• [TASK ITEM] Below is a listing; repeat exactly the lines from the one containing "A. Cs₂Pd₃Se₈" to the one containing "D. Cs₂Pd₅Se₅", both included.

• [RECORDED DATA]
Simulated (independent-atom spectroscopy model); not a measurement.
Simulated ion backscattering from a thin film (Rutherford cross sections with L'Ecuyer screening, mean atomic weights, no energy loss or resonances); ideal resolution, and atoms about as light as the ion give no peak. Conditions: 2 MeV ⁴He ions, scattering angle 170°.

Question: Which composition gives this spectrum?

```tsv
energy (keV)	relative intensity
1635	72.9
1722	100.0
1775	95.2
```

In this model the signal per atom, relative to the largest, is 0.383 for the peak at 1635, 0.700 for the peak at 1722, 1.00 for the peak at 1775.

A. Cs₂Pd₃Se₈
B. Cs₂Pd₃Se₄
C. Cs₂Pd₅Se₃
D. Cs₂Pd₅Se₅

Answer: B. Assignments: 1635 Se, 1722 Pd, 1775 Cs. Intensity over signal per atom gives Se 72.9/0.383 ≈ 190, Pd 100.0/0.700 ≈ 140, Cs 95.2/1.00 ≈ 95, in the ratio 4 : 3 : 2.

• [TASK RESULT]
A. Cs₂Pd₃Se₈
B. Cs₂Pd₃Se₄
C. Cs₂Pd₅Se₃
D. Cs₂Pd₅Se₅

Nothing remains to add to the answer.